[[ Data excerpts, beginning ]]
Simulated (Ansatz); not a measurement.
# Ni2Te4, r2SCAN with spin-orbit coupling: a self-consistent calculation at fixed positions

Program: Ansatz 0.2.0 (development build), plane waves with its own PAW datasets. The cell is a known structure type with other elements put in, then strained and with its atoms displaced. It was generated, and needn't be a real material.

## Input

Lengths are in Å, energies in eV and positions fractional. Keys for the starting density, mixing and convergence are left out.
[[ Data excerpts, end ]]

◆ Requirement
Repeat every entry exactly, please.

◆ Written response
Simulated (Ansatz); not a measurement.
# Ni2Te4, r2SCAN with spin-orbit coupling: a self-consistent calculation at fixed positions

Program: Ansatz 0.2.0 (development build), plane waves with its own PAW datasets. The cell is a known structure type with other elements put in, then strained and with its atoms displaced. It was generated, and needn't be a real material.

## Input

Lengths are in Å, energies in eV and positions fractional. Keys for the starting density, mixing and convergence are left out.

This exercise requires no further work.